- **Activity**
Restate every record exactly, with nothing skipped.

Segment Start: Excerpted data
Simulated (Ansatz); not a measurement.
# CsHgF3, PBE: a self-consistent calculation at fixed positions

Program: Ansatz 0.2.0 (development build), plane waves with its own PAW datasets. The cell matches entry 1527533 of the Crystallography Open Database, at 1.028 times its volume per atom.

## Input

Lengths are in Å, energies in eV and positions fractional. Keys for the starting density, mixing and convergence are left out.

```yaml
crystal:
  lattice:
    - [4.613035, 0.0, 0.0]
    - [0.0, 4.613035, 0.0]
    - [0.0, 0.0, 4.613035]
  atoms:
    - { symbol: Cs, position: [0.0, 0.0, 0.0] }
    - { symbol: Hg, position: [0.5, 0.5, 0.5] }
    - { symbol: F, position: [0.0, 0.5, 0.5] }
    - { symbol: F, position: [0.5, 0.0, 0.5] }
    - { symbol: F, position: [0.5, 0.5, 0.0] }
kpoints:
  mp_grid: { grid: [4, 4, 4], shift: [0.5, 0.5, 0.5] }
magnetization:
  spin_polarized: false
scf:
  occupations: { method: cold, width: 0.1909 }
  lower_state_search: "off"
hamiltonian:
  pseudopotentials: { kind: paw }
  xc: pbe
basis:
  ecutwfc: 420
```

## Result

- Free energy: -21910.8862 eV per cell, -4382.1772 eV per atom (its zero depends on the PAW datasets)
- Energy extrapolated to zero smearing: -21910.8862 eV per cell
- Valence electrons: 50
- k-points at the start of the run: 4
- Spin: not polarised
Segment End: Excerpted data

- **Exercise result**
Simulated (Ansatz); not a measurement.
# CsHgF3, PBE: a self-consistent calculation at fixed positions

Program: Ansatz 0.2.0 (development build), plane waves with its own PAW datasets. The cell matches entry 1527533 of the Crystallography Open Database, at 1.028 times its volume per atom.

## Input

Lengths are in Å, energies in eV and positions fractional. Keys for the starting density, mixing and convergence are left out.

```yaml
crystal:
  lattice:
    - [4.613035, 0.0, 0.0]
    - [0.0, 4.613035, 0.0]
    - [0.0, 0.0, 4.613035]
  atoms:
    - { symbol: Cs, position: [0.0, 0.0, 0.0] }
    - { symbol: Hg, position: [0.5, 0.5, 0.5] }
    - { symbol: F, position: [0.0, 0.5, 0.5] }
    - { symbol: F, position: [0.5, 0.0, 0.5] }
    - { symbol: F, position: [0.5, 0.5, 0.0] }
kpoints:
  mp_grid: { grid: [4, 4, 4], shift: [0.5, 0.5, 0.5] }
magnetization:
  spin_polarized: false
scf:
  occupations: { method: cold, width: 0.1909 }
  lower_state_search: "off"
hamiltonian:
  pseudopotentials: { kind: paw }
  xc: pbe
basis:
  ecutwfc: 420
```

## Result

- Free energy: -21910.8862 eV per cell, -4382.1772 eV per atom (its zero depends on the PAW datasets)
- Energy extrapolated to zero smearing: -21910.8862 eV per cell
- Valence electrons: 50
- k-points at the start of the run: 4
- Spin: not polarised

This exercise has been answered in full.